# SOURCE DATA
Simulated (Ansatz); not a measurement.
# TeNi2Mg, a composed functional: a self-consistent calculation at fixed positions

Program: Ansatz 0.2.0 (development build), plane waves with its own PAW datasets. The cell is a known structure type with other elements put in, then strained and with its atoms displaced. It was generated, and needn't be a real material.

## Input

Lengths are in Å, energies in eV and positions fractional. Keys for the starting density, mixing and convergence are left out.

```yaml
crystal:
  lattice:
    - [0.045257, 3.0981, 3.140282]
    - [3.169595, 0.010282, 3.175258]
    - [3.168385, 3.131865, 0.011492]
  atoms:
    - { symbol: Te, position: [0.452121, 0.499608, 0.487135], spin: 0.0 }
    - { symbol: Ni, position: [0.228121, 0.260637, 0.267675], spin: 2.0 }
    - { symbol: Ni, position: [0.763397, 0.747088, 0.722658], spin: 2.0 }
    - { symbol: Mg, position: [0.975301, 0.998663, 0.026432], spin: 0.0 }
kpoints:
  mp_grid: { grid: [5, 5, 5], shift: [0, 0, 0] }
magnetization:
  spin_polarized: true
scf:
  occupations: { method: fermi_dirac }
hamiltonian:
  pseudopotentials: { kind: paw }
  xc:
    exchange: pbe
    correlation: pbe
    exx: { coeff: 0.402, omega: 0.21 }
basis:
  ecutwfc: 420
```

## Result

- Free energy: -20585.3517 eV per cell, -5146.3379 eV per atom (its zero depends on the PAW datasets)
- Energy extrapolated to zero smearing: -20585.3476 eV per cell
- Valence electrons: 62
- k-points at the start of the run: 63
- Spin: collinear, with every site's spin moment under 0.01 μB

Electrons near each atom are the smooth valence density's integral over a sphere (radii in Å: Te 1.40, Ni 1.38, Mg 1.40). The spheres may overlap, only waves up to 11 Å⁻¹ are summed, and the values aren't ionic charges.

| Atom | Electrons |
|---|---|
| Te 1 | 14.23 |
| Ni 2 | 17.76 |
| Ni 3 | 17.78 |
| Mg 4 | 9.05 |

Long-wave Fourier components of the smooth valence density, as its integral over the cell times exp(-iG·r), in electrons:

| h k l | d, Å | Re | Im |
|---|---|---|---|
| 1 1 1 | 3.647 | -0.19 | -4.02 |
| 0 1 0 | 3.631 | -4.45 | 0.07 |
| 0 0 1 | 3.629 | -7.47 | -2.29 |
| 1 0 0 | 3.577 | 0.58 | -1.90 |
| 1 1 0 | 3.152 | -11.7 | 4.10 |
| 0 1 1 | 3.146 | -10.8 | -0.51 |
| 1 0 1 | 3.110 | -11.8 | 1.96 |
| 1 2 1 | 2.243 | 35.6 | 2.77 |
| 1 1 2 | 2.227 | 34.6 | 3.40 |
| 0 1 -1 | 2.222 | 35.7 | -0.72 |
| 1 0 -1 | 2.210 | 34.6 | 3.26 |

# REQUIREMENT
Leave out every line after the one with "Program: Ansatz 0.2.0". Reproduce the material above exactly from its first line through that line.

# REPLY
Simulated (Ansatz); not a measurement.
# TeNi2Mg, a composed functional: a self-consistent calculation at fixed positions

Program: Ansatz 0.2.0 (development build), plane waves with its own PAW datasets. The cell is a known structure type with other elements put in, then strained and with its atoms displaced. It was generated, and needn't be a real material.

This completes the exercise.